┄┄┄┄┄┄
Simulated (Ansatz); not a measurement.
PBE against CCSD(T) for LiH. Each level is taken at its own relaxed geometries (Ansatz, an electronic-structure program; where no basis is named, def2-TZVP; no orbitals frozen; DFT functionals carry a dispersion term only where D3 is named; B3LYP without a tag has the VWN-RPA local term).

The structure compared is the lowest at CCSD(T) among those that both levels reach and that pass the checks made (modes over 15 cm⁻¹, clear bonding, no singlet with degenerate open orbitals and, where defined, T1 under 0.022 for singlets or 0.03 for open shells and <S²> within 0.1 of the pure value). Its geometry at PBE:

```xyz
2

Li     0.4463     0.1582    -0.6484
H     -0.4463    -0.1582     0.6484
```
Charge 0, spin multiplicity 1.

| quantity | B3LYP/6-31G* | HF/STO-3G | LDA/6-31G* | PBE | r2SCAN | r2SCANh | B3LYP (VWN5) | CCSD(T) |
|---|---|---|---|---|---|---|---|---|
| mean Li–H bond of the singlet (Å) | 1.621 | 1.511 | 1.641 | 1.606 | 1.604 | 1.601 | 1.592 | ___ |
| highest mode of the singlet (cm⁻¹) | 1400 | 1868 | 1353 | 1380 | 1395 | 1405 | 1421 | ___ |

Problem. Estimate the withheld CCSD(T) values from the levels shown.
┄┄┄┄┄┄

▶ _Action item_: Output each line exactly, from the first line of the data down to the line that contains "PBE against CCSD(T)", both included.

▶ _Task result_:
Simulated (Ansatz); not a measurement.
PBE against CCSD(T) for LiH. Each level is taken at its own relaxed geometries (Ansatz, an electronic-structure program; where no basis is named, def2-TZVP; no orbitals frozen; DFT functionals carry a dispersion term only where D3 is named; B3LYP without a tag has the VWN-RPA local term).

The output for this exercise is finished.